WORK TASK
Repeat the whole listing below with nothing added or dropped.

MATERIAL SUPPLIED
=== Begin Enclosure ===
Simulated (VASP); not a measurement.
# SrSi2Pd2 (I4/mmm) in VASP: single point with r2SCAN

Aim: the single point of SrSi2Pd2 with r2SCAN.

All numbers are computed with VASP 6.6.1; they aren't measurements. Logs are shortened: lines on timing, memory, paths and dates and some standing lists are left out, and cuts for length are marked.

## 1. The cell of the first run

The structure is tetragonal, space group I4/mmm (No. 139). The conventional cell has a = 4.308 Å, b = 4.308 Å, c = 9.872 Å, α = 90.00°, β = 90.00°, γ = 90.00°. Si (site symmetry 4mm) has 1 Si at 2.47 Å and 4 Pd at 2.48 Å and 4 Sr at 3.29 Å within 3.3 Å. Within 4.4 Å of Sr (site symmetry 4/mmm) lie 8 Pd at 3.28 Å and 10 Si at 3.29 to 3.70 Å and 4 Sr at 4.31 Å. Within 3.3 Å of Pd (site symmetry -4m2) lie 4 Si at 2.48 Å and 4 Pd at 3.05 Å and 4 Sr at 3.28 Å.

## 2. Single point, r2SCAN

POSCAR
=== End Enclosure ===

TASK RESPONSE
Simulated (VASP); not a measurement.
# SrSi2Pd2 (I4/mmm) in VASP: single point with r2SCAN

Aim: the single point of SrSi2Pd2 with r2SCAN.

All numbers are computed with VASP 6.6.1; they aren't measurements. Logs are shortened: lines on timing, memory, paths and dates and some standing lists are left out, and cuts for length are marked.

## 1. The cell of the first run

The structure is tetragonal, space group I4/mmm (No. 139). The conventional cell has a = 4.308 Å, b = 4.308 Å, c = 9.872 Å, α = 90.00°, β = 90.00°, γ = 90.00°. Si (site symmetry 4mm) has 1 Si at 2.47 Å and 4 Pd at 2.48 Å and 4 Sr at 3.29 Å within 3.3 Å. Within 4.4 Å of Sr (site symmetry 4/mmm) lie 8 Pd at 3.28 Å and 10 Si at 3.29 to 3.70 Å and 4 Sr at 4.31 Å. Within 3.3 Å of Pd (site symmetry -4m2) lie 4 Si at 2.48 Å and 4 Pd at 3.05 Å and 4 Sr at 3.28 Å.

## 2. Single point, r2SCAN

POSCAR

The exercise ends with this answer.